• Work instruction:
With both ends included, transcribe exactly the records below from their first line to the line that contains "Edit 1 changes".

• Records supplied:
Start of Block

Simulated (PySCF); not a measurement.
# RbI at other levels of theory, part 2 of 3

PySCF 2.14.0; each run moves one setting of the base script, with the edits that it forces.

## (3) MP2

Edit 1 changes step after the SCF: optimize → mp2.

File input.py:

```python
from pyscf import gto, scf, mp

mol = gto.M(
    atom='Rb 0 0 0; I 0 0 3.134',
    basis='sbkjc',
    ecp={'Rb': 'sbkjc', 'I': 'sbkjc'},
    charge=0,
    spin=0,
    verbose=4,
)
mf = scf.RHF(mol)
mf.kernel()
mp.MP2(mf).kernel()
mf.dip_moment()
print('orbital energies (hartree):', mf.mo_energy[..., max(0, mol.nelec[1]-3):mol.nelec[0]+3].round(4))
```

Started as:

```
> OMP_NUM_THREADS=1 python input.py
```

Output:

End of Block

• Answer space:
Simulated (PySCF); not a measurement.
# RbI at other levels of theory, part 2 of 3

PySCF 2.14.0; each run moves one setting of the base script, with the edits that it forces.

## (3) MP2

Edit 1 changes step after the SCF: optimize → mp2.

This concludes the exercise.